- Activity -
Your task is to transcribe, without alteration, the lines from the top of the material below through the line bearing "Wanted: T(E) and", inclusive.

═══ Source information ═══

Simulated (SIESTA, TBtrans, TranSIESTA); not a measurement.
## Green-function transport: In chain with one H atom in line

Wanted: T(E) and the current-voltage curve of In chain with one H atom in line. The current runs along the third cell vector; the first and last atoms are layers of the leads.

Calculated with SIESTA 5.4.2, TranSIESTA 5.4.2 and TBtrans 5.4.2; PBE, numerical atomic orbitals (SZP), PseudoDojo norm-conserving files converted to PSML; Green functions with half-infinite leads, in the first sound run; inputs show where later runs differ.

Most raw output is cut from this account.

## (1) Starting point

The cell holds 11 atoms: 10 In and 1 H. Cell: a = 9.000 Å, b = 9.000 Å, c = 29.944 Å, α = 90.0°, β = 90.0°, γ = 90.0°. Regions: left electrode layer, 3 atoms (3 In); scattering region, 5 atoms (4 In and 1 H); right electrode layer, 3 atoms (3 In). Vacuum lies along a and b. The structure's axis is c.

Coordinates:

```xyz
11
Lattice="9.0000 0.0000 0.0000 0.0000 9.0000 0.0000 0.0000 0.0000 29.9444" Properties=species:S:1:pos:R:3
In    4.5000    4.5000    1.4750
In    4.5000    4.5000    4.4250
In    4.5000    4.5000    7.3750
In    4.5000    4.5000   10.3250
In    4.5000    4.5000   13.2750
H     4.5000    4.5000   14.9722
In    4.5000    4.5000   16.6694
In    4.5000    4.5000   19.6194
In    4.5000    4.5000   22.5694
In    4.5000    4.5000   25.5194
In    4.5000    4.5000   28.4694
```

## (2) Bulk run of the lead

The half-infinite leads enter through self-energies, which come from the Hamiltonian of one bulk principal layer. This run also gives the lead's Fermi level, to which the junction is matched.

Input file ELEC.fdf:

═══

- Written answer -
Simulated (SIESTA, TBtrans, TranSIESTA); not a measurement.
## Green-function transport: In chain with one H atom in line

Wanted: T(E) and the current-voltage curve of In chain with one H atom in line. The current runs along the third cell vector; the first and last atoms are layers of the leads.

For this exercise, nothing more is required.